Go through the records line by line from the top and repeat each one exactly, ending with the line that contains "1.25 | 0.91 |".

== Data under study ==

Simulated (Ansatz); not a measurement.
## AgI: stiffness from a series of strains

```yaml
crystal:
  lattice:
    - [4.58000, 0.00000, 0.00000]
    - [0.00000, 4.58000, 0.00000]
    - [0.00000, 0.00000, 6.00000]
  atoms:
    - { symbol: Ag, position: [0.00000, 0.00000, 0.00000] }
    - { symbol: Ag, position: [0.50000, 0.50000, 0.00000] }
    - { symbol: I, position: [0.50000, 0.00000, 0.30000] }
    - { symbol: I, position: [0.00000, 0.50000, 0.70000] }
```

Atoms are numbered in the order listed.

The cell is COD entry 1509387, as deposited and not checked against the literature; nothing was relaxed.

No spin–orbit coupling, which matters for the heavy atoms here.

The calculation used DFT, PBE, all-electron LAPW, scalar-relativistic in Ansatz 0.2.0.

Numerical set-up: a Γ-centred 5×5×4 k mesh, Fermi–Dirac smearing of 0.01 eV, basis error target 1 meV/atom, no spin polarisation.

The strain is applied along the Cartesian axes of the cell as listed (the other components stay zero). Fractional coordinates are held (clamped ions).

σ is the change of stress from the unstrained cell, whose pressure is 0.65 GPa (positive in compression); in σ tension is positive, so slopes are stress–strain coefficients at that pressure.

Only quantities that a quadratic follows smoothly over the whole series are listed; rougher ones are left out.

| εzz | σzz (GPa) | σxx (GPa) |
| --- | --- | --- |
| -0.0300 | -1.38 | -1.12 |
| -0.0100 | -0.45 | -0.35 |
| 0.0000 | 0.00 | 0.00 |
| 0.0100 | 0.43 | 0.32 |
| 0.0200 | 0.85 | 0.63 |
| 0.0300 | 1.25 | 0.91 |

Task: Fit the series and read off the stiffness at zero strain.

===

Response:
Simulated (Ansatz); not a measurement.
## AgI: stiffness from a series of strains

```yaml
crystal:
  lattice:
    - [4.58000, 0.00000, 0.00000]
    - [0.00000, 4.58000, 0.00000]
    - [0.00000, 0.00000, 6.00000]
  atoms:
    - { symbol: Ag, position: [0.00000, 0.00000, 0.00000] }
    - { symbol: Ag, position: [0.50000, 0.50000, 0.00000] }
    - { symbol: I, position: [0.50000, 0.00000, 0.30000] }
    - { symbol: I, position: [0.00000, 0.50000, 0.70000] }
```

Atoms are numbered in the order listed.

The cell is COD entry 1509387, as deposited and not checked against the literature; nothing was relaxed.

No spin–orbit coupling, which matters for the heavy atoms here.

The calculation used DFT, PBE, all-electron LAPW, scalar-relativistic in Ansatz 0.2.0.

Numerical set-up: a Γ-centred 5×5×4 k mesh, Fermi–Dirac smearing of 0.01 eV, basis error target 1 meV/atom, no spin polarisation.

The strain is applied along the Cartesian axes of the cell as listed (the other components stay zero). Fractional coordinates are held (clamped ions).

σ is the change of stress from the unstrained cell, whose pressure is 0.65 GPa (positive in compression); in σ tension is positive, so slopes are stress–strain coefficients at that pressure.

Only quantities that a quadratic follows smoothly over the whole series are listed; rougher ones are left out.

| εzz | σzz (GPa) | σxx (GPa) |
| --- | --- | --- |
| -0.0300 | -1.38 | -1.12 |
| -0.0100 | -0.45 | -0.35 |
| 0.0000 | 0.00 | 0.00 |
| 0.0100 | 0.43 | 0.32 |
| 0.0200 | 0.85 | 0.63 |
| 0.0300 | 1.25 | 0.91 |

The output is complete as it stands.